## Assigned task
Give every entry again, exactly as it stands.

+++ Record extracts +++

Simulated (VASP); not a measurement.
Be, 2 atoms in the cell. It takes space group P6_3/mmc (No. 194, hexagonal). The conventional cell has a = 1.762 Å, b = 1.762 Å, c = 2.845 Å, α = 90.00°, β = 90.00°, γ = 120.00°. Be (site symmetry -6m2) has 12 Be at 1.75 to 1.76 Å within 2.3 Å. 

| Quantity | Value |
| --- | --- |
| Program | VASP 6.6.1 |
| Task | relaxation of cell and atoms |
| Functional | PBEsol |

+++

## Reply
Simulated (VASP); not a measurement.
Be, 2 atoms in the cell. It takes space group P6_3/mmc (No. 194, hexagonal). The conventional cell has a = 1.762 Å, b = 1.762 Å, c = 2.845 Å, α = 90.00°, β = 90.00°, γ = 120.00°. Be (site symmetry -6m2) has 12 Be at 1.75 to 1.76 Å within 2.3 Å. 

| Quantity | Value |
| --- | --- |
| Program | VASP 6.6.1 |
| Task | relaxation of cell and atoms |
| Functional | PBEsol |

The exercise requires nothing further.